GIVEN INFORMATION:
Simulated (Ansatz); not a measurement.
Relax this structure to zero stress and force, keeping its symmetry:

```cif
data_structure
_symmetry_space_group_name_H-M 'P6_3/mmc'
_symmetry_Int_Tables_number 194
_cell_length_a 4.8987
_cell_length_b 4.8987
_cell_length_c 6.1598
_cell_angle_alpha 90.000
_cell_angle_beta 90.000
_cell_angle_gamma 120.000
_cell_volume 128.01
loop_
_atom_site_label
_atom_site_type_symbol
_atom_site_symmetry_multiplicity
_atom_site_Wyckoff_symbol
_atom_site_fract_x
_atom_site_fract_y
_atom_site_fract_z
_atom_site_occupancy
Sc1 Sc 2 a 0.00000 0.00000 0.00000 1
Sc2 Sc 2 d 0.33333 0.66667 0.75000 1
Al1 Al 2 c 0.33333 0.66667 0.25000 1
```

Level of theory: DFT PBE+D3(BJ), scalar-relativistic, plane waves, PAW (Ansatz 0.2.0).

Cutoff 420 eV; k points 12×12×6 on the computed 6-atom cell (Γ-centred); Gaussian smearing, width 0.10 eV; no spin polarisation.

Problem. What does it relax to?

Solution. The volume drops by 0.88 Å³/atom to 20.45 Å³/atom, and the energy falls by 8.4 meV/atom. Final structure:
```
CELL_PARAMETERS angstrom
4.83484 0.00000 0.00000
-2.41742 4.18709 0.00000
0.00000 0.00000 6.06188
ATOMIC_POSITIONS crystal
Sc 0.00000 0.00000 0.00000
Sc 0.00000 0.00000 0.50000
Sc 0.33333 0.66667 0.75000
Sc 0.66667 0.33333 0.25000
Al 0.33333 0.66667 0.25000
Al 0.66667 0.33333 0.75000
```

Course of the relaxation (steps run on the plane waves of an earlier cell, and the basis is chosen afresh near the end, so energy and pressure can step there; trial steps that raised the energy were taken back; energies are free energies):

TASK ITEM: Your output should be the listing's lines, exact and complete, from its first line to the line that contains "Problem. What does it relax to?", inclusive.

EXERCISE SOLUTION:
Simulated (Ansatz); not a measurement.
Relax this structure to zero stress and force, keeping its symmetry:

```cif
data_structure
_symmetry_space_group_name_H-M 'P6_3/mmc'
_symmetry_Int_Tables_number 194
_cell_length_a 4.8987
_cell_length_b 4.8987
_cell_length_c 6.1598
_cell_angle_alpha 90.000
_cell_angle_beta 90.000
_cell_angle_gamma 120.000
_cell_volume 128.01
loop_
_atom_site_label
_atom_site_type_symbol
_atom_site_symmetry_multiplicity
_atom_site_Wyckoff_symbol
_atom_site_fract_x
_atom_site_fract_y
_atom_site_fract_z
_atom_site_occupancy
Sc1 Sc 2 a 0.00000 0.00000 0.00000 1
Sc2 Sc 2 d 0.33333 0.66667 0.75000 1
Al1 Al 2 c 0.33333 0.66667 0.25000 1
```

Level of theory: DFT PBE+D3(BJ), scalar-relativistic, plane waves, PAW (Ansatz 0.2.0).

Cutoff 420 eV; k points 12×12×6 on the computed 6-atom cell (Γ-centred); Gaussian smearing, width 0.10 eV; no spin polarisation.

Problem. What does it relax to?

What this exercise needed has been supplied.